▶ [Study material]:
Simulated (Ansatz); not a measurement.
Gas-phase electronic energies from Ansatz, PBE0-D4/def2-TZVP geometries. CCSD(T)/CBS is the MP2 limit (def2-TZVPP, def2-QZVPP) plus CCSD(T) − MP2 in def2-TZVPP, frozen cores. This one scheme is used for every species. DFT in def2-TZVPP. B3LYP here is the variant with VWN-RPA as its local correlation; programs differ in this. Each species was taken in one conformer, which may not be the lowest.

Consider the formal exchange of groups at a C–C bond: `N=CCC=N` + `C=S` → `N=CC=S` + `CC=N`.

▶ [Exercise]:
The full set of entries above should be given again exactly.

▶ [Answer section]:
Simulated (Ansatz); not a measurement.
Gas-phase electronic energies from Ansatz, PBE0-D4/def2-TZVP geometries. CCSD(T)/CBS is the MP2 limit (def2-TZVPP, def2-QZVPP) plus CCSD(T) − MP2 in def2-TZVPP, frozen cores. This one scheme is used for every species. DFT in def2-TZVPP. B3LYP here is the variant with VWN-RPA as its local correlation; programs differ in this. Each species was taken in one conformer, which may not be the lowest.

Consider the formal exchange of groups at a C–C bond: `N=CCC=N` + `C=S` → `N=CC=S` + `CC=N`.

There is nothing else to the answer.